___ Information shown

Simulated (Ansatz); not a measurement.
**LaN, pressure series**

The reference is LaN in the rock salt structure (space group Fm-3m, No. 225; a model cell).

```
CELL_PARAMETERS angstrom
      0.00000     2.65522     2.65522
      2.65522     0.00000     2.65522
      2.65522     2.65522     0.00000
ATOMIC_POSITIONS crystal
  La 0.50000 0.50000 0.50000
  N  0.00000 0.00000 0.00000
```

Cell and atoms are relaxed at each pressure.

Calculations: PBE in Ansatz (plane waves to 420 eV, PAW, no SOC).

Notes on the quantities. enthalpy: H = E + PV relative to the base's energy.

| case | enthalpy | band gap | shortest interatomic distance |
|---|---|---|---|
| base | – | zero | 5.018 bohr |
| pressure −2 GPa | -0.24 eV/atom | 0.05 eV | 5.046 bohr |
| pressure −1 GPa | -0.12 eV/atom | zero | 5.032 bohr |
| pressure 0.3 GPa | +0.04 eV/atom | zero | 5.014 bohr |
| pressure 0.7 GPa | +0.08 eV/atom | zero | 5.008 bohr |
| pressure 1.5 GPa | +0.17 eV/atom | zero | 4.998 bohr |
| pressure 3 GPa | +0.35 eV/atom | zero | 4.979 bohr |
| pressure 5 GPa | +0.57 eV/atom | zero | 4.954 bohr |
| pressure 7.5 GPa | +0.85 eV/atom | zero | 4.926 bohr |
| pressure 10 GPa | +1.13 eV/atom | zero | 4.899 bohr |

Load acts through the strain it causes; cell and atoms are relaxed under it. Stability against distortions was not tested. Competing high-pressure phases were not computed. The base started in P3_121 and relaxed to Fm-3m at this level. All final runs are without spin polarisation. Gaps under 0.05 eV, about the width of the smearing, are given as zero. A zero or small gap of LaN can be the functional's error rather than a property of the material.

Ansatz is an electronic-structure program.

______

Assignment:
The answer is the lines above between the line holding "The reference is" and the line holding "4.899 bohr |", inclusive, each written out exactly, and no others.

Your response:
The reference is LaN in the rock salt structure (space group Fm-3m, No. 225; a model cell).

```
CELL_PARAMETERS angstrom
      0.00000     2.65522     2.65522
      2.65522     0.00000     2.65522
      2.65522     2.65522     0.00000
ATOMIC_POSITIONS crystal
  La 0.50000 0.50000 0.50000
  N  0.00000 0.00000 0.00000
```

Cell and atoms are relaxed at each pressure.

Calculations: PBE in Ansatz (plane waves to 420 eV, PAW, no SOC).

Notes on the quantities. enthalpy: H = E + PV relative to the base's energy.

| case | enthalpy | band gap | shortest interatomic distance |
|---|---|---|---|
| base | – | zero | 5.018 bohr |
| pressure −2 GPa | -0.24 eV/atom | 0.05 eV | 5.046 bohr |
| pressure −1 GPa | -0.12 eV/atom | zero | 5.032 bohr |
| pressure 0.3 GPa | +0.04 eV/atom | zero | 5.014 bohr |
| pressure 0.7 GPa | +0.08 eV/atom | zero | 5.008 bohr |
| pressure 1.5 GPa | +0.17 eV/atom | zero | 4.998 bohr |
| pressure 3 GPa | +0.35 eV/atom | zero | 4.979 bohr |
| pressure 5 GPa | +0.57 eV/atom | zero | 4.954 bohr |
| pressure 7.5 GPa | +0.85 eV/atom | zero | 4.926 bohr |
| pressure 10 GPa | +1.13 eV/atom | zero | 4.899 bohr |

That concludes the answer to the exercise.